§ Dataset extract:
-*-
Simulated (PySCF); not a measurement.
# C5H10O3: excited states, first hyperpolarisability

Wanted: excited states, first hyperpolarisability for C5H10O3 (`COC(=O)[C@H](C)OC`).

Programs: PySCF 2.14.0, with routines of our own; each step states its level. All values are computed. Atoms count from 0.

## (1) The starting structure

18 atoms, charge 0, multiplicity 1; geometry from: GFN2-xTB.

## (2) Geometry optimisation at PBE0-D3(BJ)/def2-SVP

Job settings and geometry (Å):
-*-

§ Brief:
Line by line, copy the data above.

§ Response:
Simulated (PySCF); not a measurement.
# C5H10O3: excited states, first hyperpolarisability

Wanted: excited states, first hyperpolarisability for C5H10O3 (`COC(=O)[C@H](C)OC`).

Programs: PySCF 2.14.0, with routines of our own; each step states its level. All values are computed. Atoms count from 0.

## (1) The starting structure

18 atoms, charge 0, multiplicity 1; geometry from: GFN2-xTB.

## (2) Geometry optimisation at PBE0-D3(BJ)/def2-SVP

Job settings and geometry (Å):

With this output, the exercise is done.